**WORK REQUEST**
A full, exact copy of the records below is the required answer.

**DATA LISTING**
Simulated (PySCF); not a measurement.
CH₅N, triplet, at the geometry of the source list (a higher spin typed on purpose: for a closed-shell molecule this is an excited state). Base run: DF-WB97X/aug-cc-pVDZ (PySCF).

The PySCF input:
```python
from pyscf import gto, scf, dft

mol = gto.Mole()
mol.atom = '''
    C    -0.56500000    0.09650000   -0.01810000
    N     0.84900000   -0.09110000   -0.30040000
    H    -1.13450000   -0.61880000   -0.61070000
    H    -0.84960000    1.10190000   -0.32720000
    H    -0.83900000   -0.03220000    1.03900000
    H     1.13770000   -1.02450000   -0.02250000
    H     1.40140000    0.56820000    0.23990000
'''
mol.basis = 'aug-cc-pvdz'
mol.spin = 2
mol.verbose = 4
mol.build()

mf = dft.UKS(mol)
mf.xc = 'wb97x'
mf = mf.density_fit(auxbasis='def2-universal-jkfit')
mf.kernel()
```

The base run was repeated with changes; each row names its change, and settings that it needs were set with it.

**RESPONSE BOX**
Simulated (PySCF); not a measurement.
CH₅N, triplet, at the geometry of the source list (a higher spin typed on purpose: for a closed-shell molecule this is an excited state). Base run: DF-WB97X/aug-cc-pVDZ (PySCF).

The PySCF input:
```python
from pyscf import gto, scf, dft

mol = gto.Mole()
mol.atom = '''
    C    -0.56500000    0.09650000   -0.01810000
    N     0.84900000   -0.09110000   -0.30040000
    H    -1.13450000   -0.61880000   -0.61070000
    H    -0.84960000    1.10190000   -0.32720000
    H    -0.83900000   -0.03220000    1.03900000
    H     1.13770000   -1.02450000   -0.02250000
    H     1.40140000    0.56820000    0.23990000
'''
mol.basis = 'aug-cc-pvdz'
mol.spin = 2
mol.verbose = 4
mol.build()

mf = dft.UKS(mol)
mf.xc = 'wb97x'
mf = mf.density_fit(auxbasis='def2-universal-jkfit')
mf.kernel()
```

The base run was repeated with changes; each row names its change, and settings that it needs were set with it.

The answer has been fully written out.